········

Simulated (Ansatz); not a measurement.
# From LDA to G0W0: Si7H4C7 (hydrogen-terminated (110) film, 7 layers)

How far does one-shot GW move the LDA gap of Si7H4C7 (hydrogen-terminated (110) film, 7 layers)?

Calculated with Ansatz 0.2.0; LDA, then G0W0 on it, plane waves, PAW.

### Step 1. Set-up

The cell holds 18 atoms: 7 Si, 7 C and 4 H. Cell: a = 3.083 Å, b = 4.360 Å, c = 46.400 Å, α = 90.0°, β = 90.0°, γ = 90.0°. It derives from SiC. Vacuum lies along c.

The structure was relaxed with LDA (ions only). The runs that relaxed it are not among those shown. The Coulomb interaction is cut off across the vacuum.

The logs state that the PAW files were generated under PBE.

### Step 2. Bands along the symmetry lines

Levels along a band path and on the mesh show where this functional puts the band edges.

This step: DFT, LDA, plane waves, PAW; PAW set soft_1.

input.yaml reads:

········

[ASSIGNED TASK]:
Retype all of the entries exactly, please.

[SOLUTION]:
Simulated (Ansatz); not a measurement.
# From LDA to G0W0: Si7H4C7 (hydrogen-terminated (110) film, 7 layers)

How far does one-shot GW move the LDA gap of Si7H4C7 (hydrogen-terminated (110) film, 7 layers)?

Calculated with Ansatz 0.2.0; LDA, then G0W0 on it, plane waves, PAW.

### Step 1. Set-up

The cell holds 18 atoms: 7 Si, 7 C and 4 H. Cell: a = 3.083 Å, b = 4.360 Å, c = 46.400 Å, α = 90.0°, β = 90.0°, γ = 90.0°. It derives from SiC. Vacuum lies along c.

The structure was relaxed with LDA (ions only). The runs that relaxed it are not among those shown. The Coulomb interaction is cut off across the vacuum.

The logs state that the PAW files were generated under PBE.

### Step 2. Bands along the symmetry lines

Levels along a band path and on the mesh show where this functional puts the band edges.

This step: DFT, LDA, plane waves, PAW; PAW set soft_1.

input.yaml reads:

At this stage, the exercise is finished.